RECORDS SUPPLIED:
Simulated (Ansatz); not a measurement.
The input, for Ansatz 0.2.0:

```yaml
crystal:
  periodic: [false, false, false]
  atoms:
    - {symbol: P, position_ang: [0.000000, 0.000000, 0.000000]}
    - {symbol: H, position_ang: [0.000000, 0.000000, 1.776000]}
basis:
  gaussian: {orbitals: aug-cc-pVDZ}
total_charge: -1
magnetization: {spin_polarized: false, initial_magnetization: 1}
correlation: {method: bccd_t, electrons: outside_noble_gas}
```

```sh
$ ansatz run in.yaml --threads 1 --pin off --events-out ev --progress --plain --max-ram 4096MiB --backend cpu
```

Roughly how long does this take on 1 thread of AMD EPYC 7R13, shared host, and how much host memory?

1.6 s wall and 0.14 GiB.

TASK ITEM: Copy the records above exactly, please, but only from the first line through the line containing "Roughly how long".

WRITTEN ANSWER:
Simulated (Ansatz); not a measurement.
The input, for Ansatz 0.2.0:

```yaml
crystal:
  periodic: [false, false, false]
  atoms:
    - {symbol: P, position_ang: [0.000000, 0.000000, 0.000000]}
    - {symbol: H, position_ang: [0.000000, 0.000000, 1.776000]}
basis:
  gaussian: {orbitals: aug-cc-pVDZ}
total_charge: -1
magnetization: {spin_polarized: false, initial_magnetization: 1}
correlation: {method: bccd_t, electrons: outside_noble_gas}
```

```sh
$ ansatz run in.yaml --threads 1 --pin off --events-out ev --progress --plain --max-ram 4096MiB --backend cpu
```

Roughly how long does this take on 1 thread of AMD EPYC 7R13, shared host, and how much host memory?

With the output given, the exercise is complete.